ACTIVITY » Stop after the line with "Spin–orbit coupling is"; until then, please copy every line of the records word for word from the first.

┄┄┄┄┄┄

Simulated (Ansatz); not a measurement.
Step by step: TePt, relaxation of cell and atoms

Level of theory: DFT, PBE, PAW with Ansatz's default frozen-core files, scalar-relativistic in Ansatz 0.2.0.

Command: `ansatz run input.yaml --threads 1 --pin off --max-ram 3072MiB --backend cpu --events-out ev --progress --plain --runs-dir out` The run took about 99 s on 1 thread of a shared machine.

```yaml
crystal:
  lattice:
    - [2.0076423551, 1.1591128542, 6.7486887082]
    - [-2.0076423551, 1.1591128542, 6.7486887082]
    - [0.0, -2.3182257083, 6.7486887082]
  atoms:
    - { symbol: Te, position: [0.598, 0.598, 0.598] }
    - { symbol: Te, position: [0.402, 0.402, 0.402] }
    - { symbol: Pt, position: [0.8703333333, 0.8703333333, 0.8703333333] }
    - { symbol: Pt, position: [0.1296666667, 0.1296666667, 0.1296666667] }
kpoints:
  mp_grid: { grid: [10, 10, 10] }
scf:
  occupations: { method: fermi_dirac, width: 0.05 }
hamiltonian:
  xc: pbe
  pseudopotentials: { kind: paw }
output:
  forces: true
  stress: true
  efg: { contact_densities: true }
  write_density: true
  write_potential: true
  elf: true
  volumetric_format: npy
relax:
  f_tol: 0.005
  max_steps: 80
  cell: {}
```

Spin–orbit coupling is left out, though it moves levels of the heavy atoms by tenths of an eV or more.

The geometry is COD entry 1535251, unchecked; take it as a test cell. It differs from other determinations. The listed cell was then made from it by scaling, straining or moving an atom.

┄┄┄┄┄┄

EXERCISE SOLUTION »
Simulated (Ansatz); not a measurement.
Step by step: TePt, relaxation of cell and atoms

Level of theory: DFT, PBE, PAW with Ansatz's default frozen-core files, scalar-relativistic in Ansatz 0.2.0.

Command: `ansatz run input.yaml --threads 1 --pin off --max-ram 3072MiB --backend cpu --events-out ev --progress --plain --runs-dir out` The run took about 99 s on 1 thread of a shared machine.

```yaml
crystal:
  lattice:
    - [2.0076423551, 1.1591128542, 6.7486887082]
    - [-2.0076423551, 1.1591128542, 6.7486887082]
    - [0.0, -2.3182257083, 6.7486887082]
  atoms:
    - { symbol: Te, position: [0.598, 0.598, 0.598] }
    - { symbol: Te, position: [0.402, 0.402, 0.402] }
    - { symbol: Pt, position: [0.8703333333, 0.8703333333, 0.8703333333] }
    - { symbol: Pt, position: [0.1296666667, 0.1296666667, 0.1296666667] }
kpoints:
  mp_grid: { grid: [10, 10, 10] }
scf:
  occupations: { method: fermi_dirac, width: 0.05 }
hamiltonian:
  xc: pbe
  pseudopotentials: { kind: paw }
output:
  forces: true
  stress: true
  efg: { contact_densities: true }
  write_density: true
  write_potential: true
  elf: true
  volumetric_format: npy
relax:
  f_tol: 0.005
  max_steps: 80
  cell: {}
```

Spin–orbit coupling is left out, though it moves levels of the heavy atoms by tenths of an eV or more.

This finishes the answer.